TASK ITEM → Every record shown below is to be output exactly.

RAW DATA →
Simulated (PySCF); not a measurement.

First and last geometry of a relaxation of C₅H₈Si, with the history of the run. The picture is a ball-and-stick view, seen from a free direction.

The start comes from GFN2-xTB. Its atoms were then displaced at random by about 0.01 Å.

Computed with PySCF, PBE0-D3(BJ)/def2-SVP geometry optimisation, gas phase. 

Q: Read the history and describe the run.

RESPONSE AREA →
Simulated (PySCF); not a measurement.

First and last geometry of a relaxation of C₅H₈Si, with the history of the run. The picture is a ball-and-stick view, seen from a free direction.

The start comes from GFN2-xTB. Its atoms were then displaced at random by about 0.01 Å.

Computed with PySCF, PBE0-D3(BJ)/def2-SVP geometry optimisation, gas phase. 

Q: Read the history and describe the run.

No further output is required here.